**EXERCISE**
Your reply should consist of the listing, copied exactly.

**SUPPLIED RECORDS**
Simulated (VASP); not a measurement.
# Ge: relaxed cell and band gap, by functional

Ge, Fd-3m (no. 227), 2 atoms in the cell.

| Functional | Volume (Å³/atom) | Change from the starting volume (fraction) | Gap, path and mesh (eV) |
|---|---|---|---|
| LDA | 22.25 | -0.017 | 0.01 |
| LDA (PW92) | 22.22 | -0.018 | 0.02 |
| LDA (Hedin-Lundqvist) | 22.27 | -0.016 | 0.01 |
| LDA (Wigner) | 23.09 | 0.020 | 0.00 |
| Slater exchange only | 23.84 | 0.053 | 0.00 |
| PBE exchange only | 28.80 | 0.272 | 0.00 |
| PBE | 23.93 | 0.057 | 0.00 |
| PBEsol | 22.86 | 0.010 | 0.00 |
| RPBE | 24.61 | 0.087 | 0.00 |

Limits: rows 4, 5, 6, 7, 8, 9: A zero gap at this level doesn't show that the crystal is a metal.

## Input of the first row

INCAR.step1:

**ANSWER SPACE**
Simulated (VASP); not a measurement.
# Ge: relaxed cell and band gap, by functional

Ge, Fd-3m (no. 227), 2 atoms in the cell.

| Functional | Volume (Å³/atom) | Change from the starting volume (fraction) | Gap, path and mesh (eV) |
|---|---|---|---|
| LDA | 22.25 | -0.017 | 0.01 |
| LDA (PW92) | 22.22 | -0.018 | 0.02 |
| LDA (Hedin-Lundqvist) | 22.27 | -0.016 | 0.01 |
| LDA (Wigner) | 23.09 | 0.020 | 0.00 |
| Slater exchange only | 23.84 | 0.053 | 0.00 |
| PBE exchange only | 28.80 | 0.272 | 0.00 |
| PBE | 23.93 | 0.057 | 0.00 |
| PBEsol | 22.86 | 0.010 | 0.00 |
| RPBE | 24.61 | 0.087 | 0.00 |

Limits: rows 4, 5, 6, 7, 8, 9: A zero gap at this level doesn't show that the crystal is a metal.

## Input of the first row

INCAR.step1:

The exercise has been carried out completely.